## [RECORDS PROVIDED]
-*-*-
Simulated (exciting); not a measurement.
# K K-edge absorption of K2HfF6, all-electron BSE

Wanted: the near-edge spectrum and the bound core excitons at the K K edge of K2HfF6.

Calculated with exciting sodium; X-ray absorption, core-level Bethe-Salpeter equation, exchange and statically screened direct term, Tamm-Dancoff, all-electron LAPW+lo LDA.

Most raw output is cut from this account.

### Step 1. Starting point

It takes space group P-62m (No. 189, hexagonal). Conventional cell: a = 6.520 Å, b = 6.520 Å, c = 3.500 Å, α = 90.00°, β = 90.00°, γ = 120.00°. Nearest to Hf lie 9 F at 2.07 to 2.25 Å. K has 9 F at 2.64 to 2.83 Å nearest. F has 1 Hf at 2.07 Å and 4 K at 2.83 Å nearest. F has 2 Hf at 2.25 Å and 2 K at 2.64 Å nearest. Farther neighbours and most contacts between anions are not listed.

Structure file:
-*-*-

All lines in the material are to be returned exactly.

Simulated (exciting); not a measurement.
# K K-edge absorption of K2HfF6, all-electron BSE

Wanted: the near-edge spectrum and the bound core excitons at the K K edge of K2HfF6.

Calculated with exciting sodium; X-ray absorption, core-level Bethe-Salpeter equation, exchange and statically screened direct term, Tamm-Dancoff, all-electron LAPW+lo LDA.

Most raw output is cut from this account.

### Step 1. Starting point

It takes space group P-62m (No. 189, hexagonal). Conventional cell: a = 6.520 Å, b = 6.520 Å, c = 3.500 Å, α = 90.00°, β = 90.00°, γ = 120.00°. Nearest to Hf lie 9 F at 2.07 to 2.25 Å. K has 9 F at 2.64 to 2.83 Å nearest. F has 1 Hf at 2.07 Å and 4 K at 2.83 Å nearest. F has 2 Hf at 2.25 Å and 2 K at 2.64 Å nearest. Farther neighbours and most contacts between anions are not listed.

Structure file:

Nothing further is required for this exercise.